** Opening INPUT DATA block **

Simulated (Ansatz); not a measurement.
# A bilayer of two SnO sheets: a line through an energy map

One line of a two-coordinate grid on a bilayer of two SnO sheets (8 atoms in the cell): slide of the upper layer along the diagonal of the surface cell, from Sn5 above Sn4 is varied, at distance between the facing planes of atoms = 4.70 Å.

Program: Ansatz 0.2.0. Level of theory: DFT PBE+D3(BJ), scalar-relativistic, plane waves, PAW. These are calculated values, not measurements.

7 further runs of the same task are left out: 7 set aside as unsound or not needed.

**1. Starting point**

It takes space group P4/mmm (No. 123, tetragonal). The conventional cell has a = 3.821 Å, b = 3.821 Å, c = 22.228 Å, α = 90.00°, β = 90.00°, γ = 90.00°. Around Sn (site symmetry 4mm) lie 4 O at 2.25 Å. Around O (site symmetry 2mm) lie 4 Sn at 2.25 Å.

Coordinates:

** Closing INPUT DATA block **

WORK REQUEST: Your reply should contain each entry, copied without alteration.

EXERCISE ANSWER:
Simulated (Ansatz); not a measurement.
# A bilayer of two SnO sheets: a line through an energy map

One line of a two-coordinate grid on a bilayer of two SnO sheets (8 atoms in the cell): slide of the upper layer along the diagonal of the surface cell, from Sn5 above Sn4 is varied, at distance between the facing planes of atoms = 4.70 Å.

Program: Ansatz 0.2.0. Level of theory: DFT PBE+D3(BJ), scalar-relativistic, plane waves, PAW. These are calculated values, not measurements.

7 further runs of the same task are left out: 7 set aside as unsound or not needed.

**1. Starting point**

It takes space group P4/mmm (No. 123, tetragonal). The conventional cell has a = 3.821 Å, b = 3.821 Å, c = 22.228 Å, α = 90.00°, β = 90.00°, γ = 90.00°. Around Sn (site symmetry 4mm) lie 4 O at 2.25 Å. Around O (site symmetry 2mm) lie 4 Sn at 2.25 Å.

Coordinates:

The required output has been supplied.